◆ **Records shown**:
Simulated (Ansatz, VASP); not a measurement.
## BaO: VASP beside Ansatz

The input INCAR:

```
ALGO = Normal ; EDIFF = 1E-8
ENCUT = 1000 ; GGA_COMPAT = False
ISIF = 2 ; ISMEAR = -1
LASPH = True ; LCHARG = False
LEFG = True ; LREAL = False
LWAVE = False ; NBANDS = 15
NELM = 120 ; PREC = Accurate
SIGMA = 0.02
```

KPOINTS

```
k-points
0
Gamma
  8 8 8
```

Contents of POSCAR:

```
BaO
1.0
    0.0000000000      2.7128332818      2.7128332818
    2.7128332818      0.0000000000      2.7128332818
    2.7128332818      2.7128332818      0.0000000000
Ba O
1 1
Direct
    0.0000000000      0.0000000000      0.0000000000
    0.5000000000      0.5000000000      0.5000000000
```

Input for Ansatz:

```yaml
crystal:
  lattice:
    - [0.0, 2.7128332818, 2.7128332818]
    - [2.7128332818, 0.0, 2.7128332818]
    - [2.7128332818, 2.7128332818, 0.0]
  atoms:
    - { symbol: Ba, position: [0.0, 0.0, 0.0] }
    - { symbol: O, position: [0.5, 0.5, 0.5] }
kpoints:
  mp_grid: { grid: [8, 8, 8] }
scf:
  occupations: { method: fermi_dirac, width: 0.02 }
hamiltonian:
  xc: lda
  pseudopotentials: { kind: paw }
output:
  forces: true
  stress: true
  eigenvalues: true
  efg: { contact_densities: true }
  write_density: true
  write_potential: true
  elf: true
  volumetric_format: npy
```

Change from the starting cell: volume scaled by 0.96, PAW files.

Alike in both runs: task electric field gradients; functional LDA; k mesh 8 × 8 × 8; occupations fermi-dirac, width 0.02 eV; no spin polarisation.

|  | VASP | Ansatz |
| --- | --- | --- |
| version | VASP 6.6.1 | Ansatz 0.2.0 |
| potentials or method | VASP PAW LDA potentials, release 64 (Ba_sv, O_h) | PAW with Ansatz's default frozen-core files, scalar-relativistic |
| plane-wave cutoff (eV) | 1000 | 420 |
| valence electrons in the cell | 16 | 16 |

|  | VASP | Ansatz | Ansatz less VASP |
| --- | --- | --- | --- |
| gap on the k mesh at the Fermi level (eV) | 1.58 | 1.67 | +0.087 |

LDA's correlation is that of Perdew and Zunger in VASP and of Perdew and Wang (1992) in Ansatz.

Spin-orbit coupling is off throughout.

◆ **Required action**:
Return exactly the lines from the beginning of the data above through the one containing "LDA's correlation is", please. Include both end lines and add nothing else.

◆ **Task output**:
Simulated (Ansatz, VASP); not a measurement.
## BaO: VASP beside Ansatz

The input INCAR:

```
ALGO = Normal ; EDIFF = 1E-8
ENCUT = 1000 ; GGA_COMPAT = False
ISIF = 2 ; ISMEAR = -1
LASPH = True ; LCHARG = False
LEFG = True ; LREAL = False
LWAVE = False ; NBANDS = 15
NELM = 120 ; PREC = Accurate
SIGMA = 0.02
```

KPOINTS

```
k-points
0
Gamma
  8 8 8
```

Contents of POSCAR:

```
BaO
1.0
    0.0000000000      2.7128332818      2.7128332818
    2.7128332818      0.0000000000      2.7128332818
    2.7128332818      2.7128332818      0.0000000000
Ba O
1 1
Direct
    0.0000000000      0.0000000000      0.0000000000
    0.5000000000      0.5000000000      0.5000000000
```

Input for Ansatz:

```yaml
crystal:
  lattice:
    - [0.0, 2.7128332818, 2.7128332818]
    - [2.7128332818, 0.0, 2.7128332818]
    - [2.7128332818, 2.7128332818, 0.0]
  atoms:
    - { symbol: Ba, position: [0.0, 0.0, 0.0] }
    - { symbol: O, position: [0.5, 0.5, 0.5] }
kpoints:
  mp_grid: { grid: [8, 8, 8] }
scf:
  occupations: { method: fermi_dirac, width: 0.02 }
hamiltonian:
  xc: lda
  pseudopotentials: { kind: paw }
output:
  forces: true
  stress: true
  eigenvalues: true
  efg: { contact_densities: true }
  write_density: true
  write_potential: true
  elf: true
  volumetric_format: npy
```

Change from the starting cell: volume scaled by 0.96, PAW files.

Alike in both runs: task electric field gradients; functional LDA; k mesh 8 × 8 × 8; occupations fermi-dirac, width 0.02 eV; no spin polarisation.

|  | VASP | Ansatz |
| --- | --- | --- |
| version | VASP 6.6.1 | Ansatz 0.2.0 |
| potentials or method | VASP PAW LDA potentials, release 64 (Ba_sv, O_h) | PAW with Ansatz's default frozen-core files, scalar-relativistic |
| plane-wave cutoff (eV) | 1000 | 420 |
| valence electrons in the cell | 16 | 16 |

|  | VASP | Ansatz | Ansatz less VASP |
| --- | --- | --- | --- |
| gap on the k mesh at the Fermi level (eV) | 1.58 | 1.67 | +0.087 |

LDA's correlation is that of Perdew and Zunger in VASP and of Perdew and Wang (1992) in Ansatz.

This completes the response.